-=-=-

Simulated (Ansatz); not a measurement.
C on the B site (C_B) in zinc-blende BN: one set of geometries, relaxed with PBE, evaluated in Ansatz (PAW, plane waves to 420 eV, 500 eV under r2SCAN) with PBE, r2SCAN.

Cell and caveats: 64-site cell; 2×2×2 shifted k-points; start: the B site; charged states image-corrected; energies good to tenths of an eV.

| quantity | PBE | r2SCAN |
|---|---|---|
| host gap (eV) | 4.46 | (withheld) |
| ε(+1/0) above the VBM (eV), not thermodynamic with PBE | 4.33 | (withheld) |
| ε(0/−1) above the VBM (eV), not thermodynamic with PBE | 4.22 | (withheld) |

-=-=-

Work task — Write the whole listing out again, exactly as it appears above.

Response area —
Simulated (Ansatz); not a measurement.
C on the B site (C_B) in zinc-blende BN: one set of geometries, relaxed with PBE, evaluated in Ansatz (PAW, plane waves to 420 eV, 500 eV under r2SCAN) with PBE, r2SCAN.

Cell and caveats: 64-site cell; 2×2×2 shifted k-points; start: the B site; charged states image-corrected; energies good to tenths of an eV.

| quantity | PBE | r2SCAN |
|---|---|---|
| host gap (eV) | 4.46 | (withheld) |
| ε(+1/0) above the VBM (eV), not thermodynamic with PBE | 4.33 | (withheld) |
| ε(0/−1) above the VBM (eV), not thermodynamic with PBE | 4.22 | (withheld) |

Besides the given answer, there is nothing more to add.